---*---

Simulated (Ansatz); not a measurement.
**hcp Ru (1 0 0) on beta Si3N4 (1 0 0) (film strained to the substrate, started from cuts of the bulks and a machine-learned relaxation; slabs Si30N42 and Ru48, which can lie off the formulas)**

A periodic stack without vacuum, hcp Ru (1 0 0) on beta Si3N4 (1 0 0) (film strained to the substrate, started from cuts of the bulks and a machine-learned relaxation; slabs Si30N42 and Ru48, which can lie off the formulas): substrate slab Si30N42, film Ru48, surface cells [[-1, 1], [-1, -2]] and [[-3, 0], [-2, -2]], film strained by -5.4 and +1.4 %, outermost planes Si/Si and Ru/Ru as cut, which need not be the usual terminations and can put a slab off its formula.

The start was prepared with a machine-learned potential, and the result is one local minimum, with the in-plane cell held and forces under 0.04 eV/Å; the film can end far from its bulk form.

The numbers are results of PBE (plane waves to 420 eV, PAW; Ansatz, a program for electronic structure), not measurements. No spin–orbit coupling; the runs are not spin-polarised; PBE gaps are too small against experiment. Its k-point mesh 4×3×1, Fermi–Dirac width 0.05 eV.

---*---

_REQUIRED ACTION_: Write every record out again, letter for letter.

_WRITTEN SOLUTION_:
Simulated (Ansatz); not a measurement.
**hcp Ru (1 0 0) on beta Si3N4 (1 0 0) (film strained to the substrate, started from cuts of the bulks and a machine-learned relaxation; slabs Si30N42 and Ru48, which can lie off the formulas)**

A periodic stack without vacuum, hcp Ru (1 0 0) on beta Si3N4 (1 0 0) (film strained to the substrate, started from cuts of the bulks and a machine-learned relaxation; slabs Si30N42 and Ru48, which can lie off the formulas): substrate slab Si30N42, film Ru48, surface cells [[-1, 1], [-1, -2]] and [[-3, 0], [-2, -2]], film strained by -5.4 and +1.4 %, outermost planes Si/Si and Ru/Ru as cut, which need not be the usual terminations and can put a slab off its formula.

The start was prepared with a machine-learned potential, and the result is one local minimum, with the in-plane cell held and forces under 0.04 eV/Å; the film can end far from its bulk form.

The numbers are results of PBE (plane waves to 420 eV, PAW; Ansatz, a program for electronic structure), not measurements. No spin–orbit coupling; the runs are not spin-polarised; PBE gaps are too small against experiment. Its k-point mesh 4×3×1, Fermi–Dirac width 0.05 eV.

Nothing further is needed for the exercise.